DATA SHOWN →
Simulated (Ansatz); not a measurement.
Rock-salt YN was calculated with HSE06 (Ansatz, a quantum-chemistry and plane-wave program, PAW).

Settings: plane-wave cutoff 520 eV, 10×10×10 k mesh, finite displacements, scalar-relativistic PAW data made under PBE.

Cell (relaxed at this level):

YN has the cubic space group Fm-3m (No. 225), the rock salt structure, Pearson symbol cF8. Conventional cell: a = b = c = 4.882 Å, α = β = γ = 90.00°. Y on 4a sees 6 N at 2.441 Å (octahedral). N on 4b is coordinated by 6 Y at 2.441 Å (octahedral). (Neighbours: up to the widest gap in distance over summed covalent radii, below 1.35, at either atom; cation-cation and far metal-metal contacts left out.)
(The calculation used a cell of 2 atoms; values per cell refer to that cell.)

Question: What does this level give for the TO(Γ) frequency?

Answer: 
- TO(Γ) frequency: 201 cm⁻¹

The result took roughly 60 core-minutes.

REQUIREMENT →
Write out word for word only the lines from the start of the entries down to the line with "- TO(Γ) frequency: 201 cm⁻¹", please, including both ends.

EXPECTED ANSWER →
Simulated (Ansatz); not a measurement.
Rock-salt YN was calculated with HSE06 (Ansatz, a quantum-chemistry and plane-wave program, PAW).

Settings: plane-wave cutoff 520 eV, 10×10×10 k mesh, finite displacements, scalar-relativistic PAW data made under PBE.

Cell (relaxed at this level):

YN has the cubic space group Fm-3m (No. 225), the rock salt structure, Pearson symbol cF8. Conventional cell: a = b = c = 4.882 Å, α = β = γ = 90.00°. Y on 4a sees 6 N at 2.441 Å (octahedral). N on 4b is coordinated by 6 Y at 2.441 Å (octahedral). (Neighbours: up to the widest gap in distance over summed covalent radii, below 1.35, at either atom; cation-cation and far metal-metal contacts left out.)
(The calculation used a cell of 2 atoms; values per cell refer to that cell.)

Question: What does this level give for the TO(Γ) frequency?

Answer: 
- TO(Γ) frequency: 201 cm⁻¹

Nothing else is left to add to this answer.